EXTRACTED ENTRIES:
- - -

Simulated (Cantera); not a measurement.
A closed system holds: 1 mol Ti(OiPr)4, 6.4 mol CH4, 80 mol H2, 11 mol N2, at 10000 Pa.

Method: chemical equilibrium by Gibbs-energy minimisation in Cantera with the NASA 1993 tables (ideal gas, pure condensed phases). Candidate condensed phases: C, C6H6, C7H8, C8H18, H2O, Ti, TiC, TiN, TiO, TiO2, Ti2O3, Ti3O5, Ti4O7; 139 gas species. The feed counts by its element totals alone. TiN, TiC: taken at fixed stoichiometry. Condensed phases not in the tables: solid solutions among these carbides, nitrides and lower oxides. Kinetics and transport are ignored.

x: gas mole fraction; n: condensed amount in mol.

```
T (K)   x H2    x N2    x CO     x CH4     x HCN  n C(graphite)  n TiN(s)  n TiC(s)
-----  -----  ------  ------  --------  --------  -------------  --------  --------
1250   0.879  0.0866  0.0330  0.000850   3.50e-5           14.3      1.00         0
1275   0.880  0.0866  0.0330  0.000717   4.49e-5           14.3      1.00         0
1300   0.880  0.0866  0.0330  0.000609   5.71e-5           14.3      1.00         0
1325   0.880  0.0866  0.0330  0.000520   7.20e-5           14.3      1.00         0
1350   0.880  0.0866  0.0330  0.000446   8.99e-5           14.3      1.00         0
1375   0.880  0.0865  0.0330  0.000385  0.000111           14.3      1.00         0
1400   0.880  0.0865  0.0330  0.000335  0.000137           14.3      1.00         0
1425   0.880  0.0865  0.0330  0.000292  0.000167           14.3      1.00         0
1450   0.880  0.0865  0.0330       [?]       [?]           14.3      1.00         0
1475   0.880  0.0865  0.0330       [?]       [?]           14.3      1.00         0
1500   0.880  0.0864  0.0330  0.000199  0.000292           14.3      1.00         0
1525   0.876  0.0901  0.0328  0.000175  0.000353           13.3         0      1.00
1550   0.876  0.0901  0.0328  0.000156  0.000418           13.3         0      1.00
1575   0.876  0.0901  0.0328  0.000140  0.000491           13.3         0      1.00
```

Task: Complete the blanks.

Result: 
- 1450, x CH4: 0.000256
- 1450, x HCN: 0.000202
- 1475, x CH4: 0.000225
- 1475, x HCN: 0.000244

- - -

WORK ITEM: Reproduce word for word only the first line of the listing above and each line after it through the line with "A closed system".

TASK SOLUTION:
Simulated (Cantera); not a measurement.
A closed system holds: 1 mol Ti(OiPr)4, 6.4 mol CH4, 80 mol H2, 11 mol N2, at 10000 Pa.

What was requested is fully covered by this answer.